| Material supplied |
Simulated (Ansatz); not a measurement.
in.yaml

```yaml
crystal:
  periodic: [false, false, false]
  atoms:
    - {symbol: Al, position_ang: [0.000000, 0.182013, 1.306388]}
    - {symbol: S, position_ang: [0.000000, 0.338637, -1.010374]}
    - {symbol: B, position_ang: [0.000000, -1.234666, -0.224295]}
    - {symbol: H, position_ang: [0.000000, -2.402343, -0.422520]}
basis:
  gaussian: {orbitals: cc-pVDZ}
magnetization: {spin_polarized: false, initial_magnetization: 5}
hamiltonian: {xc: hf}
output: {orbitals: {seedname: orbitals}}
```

| Work order |
Give again each line of the listing above, keeping every word the same.

| Your response |
Simulated (Ansatz); not a measurement.
in.yaml

```yaml
crystal:
  periodic: [false, false, false]
  atoms:
    - {symbol: Al, position_ang: [0.000000, 0.182013, 1.306388]}
    - {symbol: S, position_ang: [0.000000, 0.338637, -1.010374]}
    - {symbol: B, position_ang: [0.000000, -1.234666, -0.224295]}
    - {symbol: H, position_ang: [0.000000, -2.402343, -0.422520]}
basis:
  gaussian: {orbitals: cc-pVDZ}
magnetization: {spin_polarized: false, initial_magnetization: 5}
hamiltonian: {xc: hf}
output: {orbitals: {seedname: orbitals}}
```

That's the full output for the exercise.